(ACTION ITEM):
Repeat exactly the lines from the start of the records below through the line that contains "The cell holds", including both.

****

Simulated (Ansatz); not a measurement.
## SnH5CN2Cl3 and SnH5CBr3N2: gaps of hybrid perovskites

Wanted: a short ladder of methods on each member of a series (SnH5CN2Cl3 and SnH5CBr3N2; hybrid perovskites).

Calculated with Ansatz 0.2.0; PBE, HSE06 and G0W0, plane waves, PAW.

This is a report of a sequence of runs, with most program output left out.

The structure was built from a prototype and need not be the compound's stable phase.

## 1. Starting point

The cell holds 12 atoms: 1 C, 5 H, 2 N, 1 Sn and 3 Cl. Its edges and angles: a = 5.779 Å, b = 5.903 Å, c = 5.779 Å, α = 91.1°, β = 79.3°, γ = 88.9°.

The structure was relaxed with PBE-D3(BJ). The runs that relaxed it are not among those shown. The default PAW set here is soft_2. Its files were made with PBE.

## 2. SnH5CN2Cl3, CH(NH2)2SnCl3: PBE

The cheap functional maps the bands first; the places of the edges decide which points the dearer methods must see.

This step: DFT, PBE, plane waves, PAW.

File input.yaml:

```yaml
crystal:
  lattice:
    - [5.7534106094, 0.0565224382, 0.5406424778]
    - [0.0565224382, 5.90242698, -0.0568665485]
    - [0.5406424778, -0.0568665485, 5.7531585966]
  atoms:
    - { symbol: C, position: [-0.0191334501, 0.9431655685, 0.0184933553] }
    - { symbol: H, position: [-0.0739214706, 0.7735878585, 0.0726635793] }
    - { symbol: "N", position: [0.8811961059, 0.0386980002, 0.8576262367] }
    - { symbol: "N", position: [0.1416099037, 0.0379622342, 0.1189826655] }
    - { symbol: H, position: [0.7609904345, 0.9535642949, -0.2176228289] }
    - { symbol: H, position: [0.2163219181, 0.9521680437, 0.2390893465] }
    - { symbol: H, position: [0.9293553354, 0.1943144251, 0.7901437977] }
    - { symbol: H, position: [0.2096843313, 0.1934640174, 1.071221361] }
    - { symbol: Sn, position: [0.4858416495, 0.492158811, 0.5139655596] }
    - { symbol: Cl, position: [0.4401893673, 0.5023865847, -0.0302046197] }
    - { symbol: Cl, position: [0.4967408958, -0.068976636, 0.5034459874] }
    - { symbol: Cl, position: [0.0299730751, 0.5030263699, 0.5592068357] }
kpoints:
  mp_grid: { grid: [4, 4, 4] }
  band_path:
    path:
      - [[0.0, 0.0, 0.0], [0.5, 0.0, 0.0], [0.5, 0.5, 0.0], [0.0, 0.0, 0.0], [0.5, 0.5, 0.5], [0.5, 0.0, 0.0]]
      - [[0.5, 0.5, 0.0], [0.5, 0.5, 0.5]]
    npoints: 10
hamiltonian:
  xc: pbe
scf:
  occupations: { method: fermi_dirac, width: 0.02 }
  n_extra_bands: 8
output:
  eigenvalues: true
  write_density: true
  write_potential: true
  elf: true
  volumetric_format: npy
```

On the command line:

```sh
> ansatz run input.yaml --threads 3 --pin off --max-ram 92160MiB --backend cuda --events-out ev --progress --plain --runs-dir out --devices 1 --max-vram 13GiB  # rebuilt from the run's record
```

****

(REPLY):
Simulated (Ansatz); not a measurement.
## SnH5CN2Cl3 and SnH5CBr3N2: gaps of hybrid perovskites

Wanted: a short ladder of methods on each member of a series (SnH5CN2Cl3 and SnH5CBr3N2; hybrid perovskites).

Calculated with Ansatz 0.2.0; PBE, HSE06 and G0W0, plane waves, PAW.

This is a report of a sequence of runs, with most program output left out.

The structure was built from a prototype and need not be the compound's stable phase.

## 1. Starting point

The cell holds 12 atoms: 1 C, 5 H, 2 N, 1 Sn and 3 Cl. Its edges and angles: a = 5.779 Å, b = 5.903 Å, c = 5.779 Å, α = 91.1°, β = 79.3°, γ = 88.9°.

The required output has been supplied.